_TASK ITEM_
Each entry that follows should be retyped exactly.

_DATA EXTRACT_
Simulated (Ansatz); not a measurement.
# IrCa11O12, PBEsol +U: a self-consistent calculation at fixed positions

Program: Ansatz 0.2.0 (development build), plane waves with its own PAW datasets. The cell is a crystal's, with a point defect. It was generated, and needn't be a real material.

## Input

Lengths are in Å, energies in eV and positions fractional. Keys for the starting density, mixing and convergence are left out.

_TASK OUTPUT_
Simulated (Ansatz); not a measurement.
# IrCa11O12, PBEsol +U: a self-consistent calculation at fixed positions

Program: Ansatz 0.2.0 (development build), plane waves with its own PAW datasets. The cell is a crystal's, with a point defect. It was generated, and needn't be a real material.

## Input

Lengths are in Å, energies in eV and positions fractional. Keys for the starting density, mixing and convergence are left out.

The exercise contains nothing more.